◆ Exercise:
Going from the top of the data below, give again each line through the one containing "These are results", both ends kept.

***** Extracted records

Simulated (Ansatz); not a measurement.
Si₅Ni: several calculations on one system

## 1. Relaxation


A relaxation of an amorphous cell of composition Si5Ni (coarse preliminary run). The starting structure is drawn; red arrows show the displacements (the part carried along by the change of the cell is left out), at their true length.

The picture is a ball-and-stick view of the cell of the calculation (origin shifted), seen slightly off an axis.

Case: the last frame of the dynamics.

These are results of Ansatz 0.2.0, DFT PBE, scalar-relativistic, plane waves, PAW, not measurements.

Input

**********

◆ Exercise result:
Simulated (Ansatz); not a measurement.
Si₅Ni: several calculations on one system

## 1. Relaxation


A relaxation of an amorphous cell of composition Si5Ni (coarse preliminary run). The starting structure is drawn; red arrows show the displacements (the part carried along by the change of the cell is left out), at their true length.

The picture is a ball-and-stick view of the cell of the calculation (origin shifted), seen slightly off an axis.

Case: the last frame of the dynamics.

These are results of Ansatz 0.2.0, DFT PBE, scalar-relativistic, plane waves, PAW, not measurements.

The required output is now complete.